------------------------------

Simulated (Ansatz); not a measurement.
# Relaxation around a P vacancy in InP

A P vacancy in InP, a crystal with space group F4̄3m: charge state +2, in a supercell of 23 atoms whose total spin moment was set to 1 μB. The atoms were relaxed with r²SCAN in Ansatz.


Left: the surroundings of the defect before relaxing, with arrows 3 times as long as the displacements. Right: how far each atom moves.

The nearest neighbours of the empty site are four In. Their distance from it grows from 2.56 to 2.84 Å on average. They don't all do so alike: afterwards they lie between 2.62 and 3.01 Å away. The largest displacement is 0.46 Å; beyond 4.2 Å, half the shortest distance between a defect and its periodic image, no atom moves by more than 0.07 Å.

------------------------------

Beginning with the top line of the data above, output every line exactly until the one that contains "# Relaxation around a P vacancy in InP", and include that one too.

- Written response
Simulated (Ansatz); not a measurement.
# Relaxation around a P vacancy in InP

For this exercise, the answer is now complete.